Entries shown =
════════

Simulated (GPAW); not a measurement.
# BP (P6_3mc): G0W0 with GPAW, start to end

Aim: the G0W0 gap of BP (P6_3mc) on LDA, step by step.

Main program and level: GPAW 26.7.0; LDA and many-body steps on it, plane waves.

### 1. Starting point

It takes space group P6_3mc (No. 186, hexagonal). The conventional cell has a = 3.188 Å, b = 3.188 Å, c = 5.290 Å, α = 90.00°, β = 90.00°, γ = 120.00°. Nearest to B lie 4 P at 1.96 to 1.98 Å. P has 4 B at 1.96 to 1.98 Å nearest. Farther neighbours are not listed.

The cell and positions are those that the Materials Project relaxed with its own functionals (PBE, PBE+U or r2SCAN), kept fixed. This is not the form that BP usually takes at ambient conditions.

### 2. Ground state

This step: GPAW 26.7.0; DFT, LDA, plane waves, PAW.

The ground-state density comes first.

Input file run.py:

════════

Work item = Write out all of the records once more, exactly.

Answer section =
Simulated (GPAW); not a measurement.
# BP (P6_3mc): G0W0 with GPAW, start to end

Aim: the G0W0 gap of BP (P6_3mc) on LDA, step by step.

Main program and level: GPAW 26.7.0; LDA and many-body steps on it, plane waves.

### 1. Starting point

It takes space group P6_3mc (No. 186, hexagonal). The conventional cell has a = 3.188 Å, b = 3.188 Å, c = 5.290 Å, α = 90.00°, β = 90.00°, γ = 120.00°. Nearest to B lie 4 P at 1.96 to 1.98 Å. P has 4 B at 1.96 to 1.98 Å nearest. Farther neighbours are not listed.

The cell and positions are those that the Materials Project relaxed with its own functionals (PBE, PBE+U or r2SCAN), kept fixed. This is not the form that BP usually takes at ambient conditions.

### 2. Ground state

This step: GPAW 26.7.0; DFT, LDA, plane waves, PAW.

The ground-state density comes first.

Input file run.py:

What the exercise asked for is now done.